══ Data section ══

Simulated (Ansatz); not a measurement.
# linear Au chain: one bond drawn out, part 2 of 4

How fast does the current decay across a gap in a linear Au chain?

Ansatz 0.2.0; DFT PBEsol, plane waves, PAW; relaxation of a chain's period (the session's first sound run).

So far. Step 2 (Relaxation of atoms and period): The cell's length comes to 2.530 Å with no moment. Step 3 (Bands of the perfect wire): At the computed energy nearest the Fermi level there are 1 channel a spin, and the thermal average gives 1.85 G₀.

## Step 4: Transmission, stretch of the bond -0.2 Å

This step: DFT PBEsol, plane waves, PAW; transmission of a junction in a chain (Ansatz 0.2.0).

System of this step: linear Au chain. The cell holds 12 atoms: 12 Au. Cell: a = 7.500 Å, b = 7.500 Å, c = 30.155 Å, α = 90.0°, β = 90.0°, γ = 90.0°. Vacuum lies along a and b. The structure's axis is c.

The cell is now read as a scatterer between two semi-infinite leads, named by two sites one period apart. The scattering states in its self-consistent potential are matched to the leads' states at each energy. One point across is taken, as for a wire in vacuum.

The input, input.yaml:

═══

* _Exercise_
Print the listing above from its first line through the line with "The cell is", and stop there.

* _Answer section_
Simulated (Ansatz); not a measurement.
# linear Au chain: one bond drawn out, part 2 of 4

How fast does the current decay across a gap in a linear Au chain?

Ansatz 0.2.0; DFT PBEsol, plane waves, PAW; relaxation of a chain's period (the session's first sound run).

So far. Step 2 (Relaxation of atoms and period): The cell's length comes to 2.530 Å with no moment. Step 3 (Bands of the perfect wire): At the computed energy nearest the Fermi level there are 1 channel a spin, and the thermal average gives 1.85 G₀.

## Step 4: Transmission, stretch of the bond -0.2 Å

This step: DFT PBEsol, plane waves, PAW; transmission of a junction in a chain (Ansatz 0.2.0).

System of this step: linear Au chain. The cell holds 12 atoms: 12 Au. Cell: a = 7.500 Å, b = 7.500 Å, c = 30.155 Å, α = 90.0°, β = 90.0°, γ = 90.0°. Vacuum lies along a and b. The structure's axis is c.

The cell is now read as a scatterer between two semi-infinite leads, named by two sites one period apart. The scattering states in its self-consistent potential are matched to the leads' states at each energy. One point across is taken, as for a wire in vacuum.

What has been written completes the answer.